Action item | Give again only those lines from the start of the entries through the line holding "single point |", leaving them as they are.

Supplied information |
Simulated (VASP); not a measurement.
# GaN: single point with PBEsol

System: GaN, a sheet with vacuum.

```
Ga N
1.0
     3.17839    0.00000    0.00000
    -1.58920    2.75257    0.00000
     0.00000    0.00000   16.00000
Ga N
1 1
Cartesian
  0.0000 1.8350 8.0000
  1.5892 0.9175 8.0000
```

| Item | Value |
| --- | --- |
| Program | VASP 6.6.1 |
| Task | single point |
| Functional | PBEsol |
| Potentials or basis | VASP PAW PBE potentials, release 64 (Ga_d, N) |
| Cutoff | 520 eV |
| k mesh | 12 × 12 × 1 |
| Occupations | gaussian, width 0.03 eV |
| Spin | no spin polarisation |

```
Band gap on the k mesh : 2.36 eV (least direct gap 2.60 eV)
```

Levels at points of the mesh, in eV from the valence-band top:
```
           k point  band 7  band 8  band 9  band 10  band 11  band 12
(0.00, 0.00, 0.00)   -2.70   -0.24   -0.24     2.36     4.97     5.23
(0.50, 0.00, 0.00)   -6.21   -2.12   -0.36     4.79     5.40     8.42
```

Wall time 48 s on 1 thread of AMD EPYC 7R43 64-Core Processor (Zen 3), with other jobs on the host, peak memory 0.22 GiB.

Task output |
Simulated (VASP); not a measurement.
# GaN: single point with PBEsol

System: GaN, a sheet with vacuum.

```
Ga N
1.0
     3.17839    0.00000    0.00000
    -1.58920    2.75257    0.00000
     0.00000    0.00000   16.00000
Ga N
1 1
Cartesian
  0.0000 1.8350 8.0000
  1.5892 0.9175 8.0000
```

| Item | Value |
| --- | --- |
| Program | VASP 6.6.1 |
| Task | single point |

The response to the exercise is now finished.